Segment Open
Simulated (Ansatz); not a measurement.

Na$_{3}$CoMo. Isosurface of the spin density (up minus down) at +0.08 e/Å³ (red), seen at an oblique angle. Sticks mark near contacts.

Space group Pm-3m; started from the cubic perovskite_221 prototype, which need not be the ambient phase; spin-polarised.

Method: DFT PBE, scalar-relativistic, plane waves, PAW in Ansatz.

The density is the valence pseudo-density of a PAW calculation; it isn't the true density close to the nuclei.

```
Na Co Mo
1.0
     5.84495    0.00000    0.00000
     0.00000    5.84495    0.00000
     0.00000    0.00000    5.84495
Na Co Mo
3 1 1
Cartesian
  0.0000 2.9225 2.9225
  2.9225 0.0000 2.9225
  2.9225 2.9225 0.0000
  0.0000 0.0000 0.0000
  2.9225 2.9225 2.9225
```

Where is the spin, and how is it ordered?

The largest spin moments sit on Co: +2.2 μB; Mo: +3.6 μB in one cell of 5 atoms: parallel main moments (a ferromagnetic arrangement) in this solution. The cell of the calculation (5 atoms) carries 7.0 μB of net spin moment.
Segment Closed

### [Assigned task]
Scan the records above for the lines holding "Method: DFT PBE, scalar-relativistic, plane" and "Where is the spin, and how is it ordered?". Transcribe those two and every line between them word for word, and no others.

### [Answer section]
Method: DFT PBE, scalar-relativistic, plane waves, PAW in Ansatz.

The density is the valence pseudo-density of a PAW calculation; it isn't the true density close to the nuclei.

```
Na Co Mo
1.0
     5.84495    0.00000    0.00000
     0.00000    5.84495    0.00000
     0.00000    0.00000    5.84495
Na Co Mo
3 1 1
Cartesian
  0.0000 2.9225 2.9225
  2.9225 0.0000 2.9225
  2.9225 2.9225 0.0000
  0.0000 0.0000 0.0000
  2.9225 2.9225 2.9225
```

Where is the spin, and how is it ordered?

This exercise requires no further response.